Records shown
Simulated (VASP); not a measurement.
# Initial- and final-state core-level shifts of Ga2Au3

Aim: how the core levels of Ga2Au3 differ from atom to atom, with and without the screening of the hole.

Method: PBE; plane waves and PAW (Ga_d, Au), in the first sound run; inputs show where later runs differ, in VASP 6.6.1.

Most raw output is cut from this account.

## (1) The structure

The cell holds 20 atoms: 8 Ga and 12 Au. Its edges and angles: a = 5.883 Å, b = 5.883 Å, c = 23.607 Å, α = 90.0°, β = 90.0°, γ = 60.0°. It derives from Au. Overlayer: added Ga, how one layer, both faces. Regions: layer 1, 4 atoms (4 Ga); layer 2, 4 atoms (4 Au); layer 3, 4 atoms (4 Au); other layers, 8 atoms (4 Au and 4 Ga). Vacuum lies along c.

Work request
The complete set of entries is to be restated word for word.

Solution
Simulated (VASP); not a measurement.
# Initial- and final-state core-level shifts of Ga2Au3

Aim: how the core levels of Ga2Au3 differ from atom to atom, with and without the screening of the hole.

Method: PBE; plane waves and PAW (Ga_d, Au), in the first sound run; inputs show where later runs differ, in VASP 6.6.1.

Most raw output is cut from this account.

## (1) The structure

The cell holds 20 atoms: 8 Ga and 12 Au. Its edges and angles: a = 5.883 Å, b = 5.883 Å, c = 23.607 Å, α = 90.0°, β = 90.0°, γ = 60.0°. It derives from Au. Overlayer: added Ga, how one layer, both faces. Regions: layer 1, 4 atoms (4 Ga); layer 2, 4 atoms (4 Au); layer 3, 4 atoms (4 Au); other layers, 8 atoms (4 Au and 4 Ga). Vacuum lies along c.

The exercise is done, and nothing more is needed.